§

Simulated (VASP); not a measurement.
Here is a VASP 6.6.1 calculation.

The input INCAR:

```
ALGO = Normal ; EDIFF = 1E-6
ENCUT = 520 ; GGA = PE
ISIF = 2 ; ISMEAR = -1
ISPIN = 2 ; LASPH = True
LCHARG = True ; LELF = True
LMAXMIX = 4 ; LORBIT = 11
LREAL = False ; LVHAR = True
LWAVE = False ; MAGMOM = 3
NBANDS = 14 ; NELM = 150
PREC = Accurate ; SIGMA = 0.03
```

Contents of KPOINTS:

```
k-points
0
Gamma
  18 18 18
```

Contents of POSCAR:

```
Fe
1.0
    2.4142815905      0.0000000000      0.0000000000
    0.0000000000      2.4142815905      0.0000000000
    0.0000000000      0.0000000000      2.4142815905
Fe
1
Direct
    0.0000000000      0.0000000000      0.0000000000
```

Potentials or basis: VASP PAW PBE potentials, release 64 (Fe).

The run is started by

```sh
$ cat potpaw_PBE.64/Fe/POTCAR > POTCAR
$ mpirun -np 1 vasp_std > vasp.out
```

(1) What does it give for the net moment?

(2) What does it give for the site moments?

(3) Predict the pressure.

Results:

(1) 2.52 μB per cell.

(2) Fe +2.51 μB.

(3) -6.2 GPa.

§

§ Task item
Among the records above, extract exactly the lines from the line with "The run is started by" to the line with "(2) Fe +2.51 μB.", both lines included, and leave out the rest.

§ Response
The run is started by

```sh
$ cat potpaw_PBE.64/Fe/POTCAR > POTCAR
$ mpirun -np 1 vasp_std > vasp.out
```

(1) What does it give for the net moment?

(2) What does it give for the site moments?

(3) Predict the pressure.

Results:

(1) 2.52 μB per cell.

(2) Fe +2.51 μB.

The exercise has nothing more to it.